### SUPPLIED RECORDS
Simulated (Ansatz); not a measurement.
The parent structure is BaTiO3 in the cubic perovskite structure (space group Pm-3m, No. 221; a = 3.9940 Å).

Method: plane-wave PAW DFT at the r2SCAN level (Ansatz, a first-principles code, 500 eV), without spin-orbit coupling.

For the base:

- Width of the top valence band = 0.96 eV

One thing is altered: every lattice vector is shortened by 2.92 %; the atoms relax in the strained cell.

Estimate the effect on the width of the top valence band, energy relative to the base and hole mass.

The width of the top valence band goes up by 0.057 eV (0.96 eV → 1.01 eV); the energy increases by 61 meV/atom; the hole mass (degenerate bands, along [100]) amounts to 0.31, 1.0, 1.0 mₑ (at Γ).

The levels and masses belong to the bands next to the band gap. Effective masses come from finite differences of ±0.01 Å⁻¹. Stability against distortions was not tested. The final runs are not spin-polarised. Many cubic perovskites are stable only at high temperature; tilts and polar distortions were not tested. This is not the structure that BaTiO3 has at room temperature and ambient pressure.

### TASK ITEM
The answer must consist of all the entries, copied exactly.

### EXERCISE ANSWER
Simulated (Ansatz); not a measurement.
The parent structure is BaTiO3 in the cubic perovskite structure (space group Pm-3m, No. 221; a = 3.9940 Å).

Method: plane-wave PAW DFT at the r2SCAN level (Ansatz, a first-principles code, 500 eV), without spin-orbit coupling.

For the base:

- Width of the top valence band = 0.96 eV

One thing is altered: every lattice vector is shortened by 2.92 %; the atoms relax in the strained cell.

Estimate the effect on the width of the top valence band, energy relative to the base and hole mass.

The width of the top valence band goes up by 0.057 eV (0.96 eV → 1.01 eV); the energy increases by 61 meV/atom; the hole mass (degenerate bands, along [100]) amounts to 0.31, 1.0, 1.0 mₑ (at Γ).

The levels and masses belong to the bands next to the band gap. Effective masses come from finite differences of ±0.01 Å⁻¹. Stability against distortions was not tested. The final runs are not spin-polarised. Many cubic perovskites are stable only at high temperature; tilts and polar distortions were not tested. This is not the structure that BaTiO3 has at room temperature and ambient pressure.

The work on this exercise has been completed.